▶ [Work request] Reproduce exactly the lines below, from the first through the one containing "With one functional, cell", and nothing more.

___

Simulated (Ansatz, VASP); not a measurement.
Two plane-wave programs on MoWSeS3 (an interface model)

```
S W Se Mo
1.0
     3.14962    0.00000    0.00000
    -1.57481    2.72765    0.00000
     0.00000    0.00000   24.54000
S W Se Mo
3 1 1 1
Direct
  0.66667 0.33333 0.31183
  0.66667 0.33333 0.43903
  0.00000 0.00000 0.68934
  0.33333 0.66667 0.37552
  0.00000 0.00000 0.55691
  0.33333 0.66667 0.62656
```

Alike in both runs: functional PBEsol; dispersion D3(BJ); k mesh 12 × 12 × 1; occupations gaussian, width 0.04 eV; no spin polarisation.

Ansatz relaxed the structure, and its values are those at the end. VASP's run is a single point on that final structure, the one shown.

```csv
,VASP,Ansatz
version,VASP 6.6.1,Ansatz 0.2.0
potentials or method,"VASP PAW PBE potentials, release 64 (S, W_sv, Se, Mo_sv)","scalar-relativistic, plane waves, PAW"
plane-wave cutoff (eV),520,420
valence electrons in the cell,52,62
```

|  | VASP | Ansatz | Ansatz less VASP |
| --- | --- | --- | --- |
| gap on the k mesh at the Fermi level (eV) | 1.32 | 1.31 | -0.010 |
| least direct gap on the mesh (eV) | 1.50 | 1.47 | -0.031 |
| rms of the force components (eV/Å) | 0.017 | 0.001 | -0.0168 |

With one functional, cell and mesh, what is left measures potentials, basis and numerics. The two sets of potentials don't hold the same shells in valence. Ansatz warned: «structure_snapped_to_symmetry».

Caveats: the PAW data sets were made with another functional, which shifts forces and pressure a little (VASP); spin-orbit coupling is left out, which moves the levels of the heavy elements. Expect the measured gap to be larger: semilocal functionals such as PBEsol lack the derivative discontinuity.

___

▶ [Response area]
Simulated (Ansatz, VASP); not a measurement.
Two plane-wave programs on MoWSeS3 (an interface model)

```
S W Se Mo
1.0
     3.14962    0.00000    0.00000
    -1.57481    2.72765    0.00000
     0.00000    0.00000   24.54000
S W Se Mo
3 1 1 1
Direct
  0.66667 0.33333 0.31183
  0.66667 0.33333 0.43903
  0.00000 0.00000 0.68934
  0.33333 0.66667 0.37552
  0.00000 0.00000 0.55691
  0.33333 0.66667 0.62656
```

Alike in both runs: functional PBEsol; dispersion D3(BJ); k mesh 12 × 12 × 1; occupations gaussian, width 0.04 eV; no spin polarisation.

Ansatz relaxed the structure, and its values are those at the end. VASP's run is a single point on that final structure, the one shown.

```csv
,VASP,Ansatz
version,VASP 6.6.1,Ansatz 0.2.0
potentials or method,"VASP PAW PBE potentials, release 64 (S, W_sv, Se, Mo_sv)","scalar-relativistic, plane waves, PAW"
plane-wave cutoff (eV),520,420
valence electrons in the cell,52,62
```

|  | VASP | Ansatz | Ansatz less VASP |
| --- | --- | --- | --- |
| gap on the k mesh at the Fermi level (eV) | 1.32 | 1.31 | -0.010 |
| least direct gap on the mesh (eV) | 1.50 | 1.47 | -0.031 |
| rms of the force components (eV/Å) | 0.017 | 0.001 | -0.0168 |

With one functional, cell and mesh, what is left measures potentials, basis and numerics. The two sets of potentials don't hold the same shells in valence. Ansatz warned: «structure_snapped_to_symmetry».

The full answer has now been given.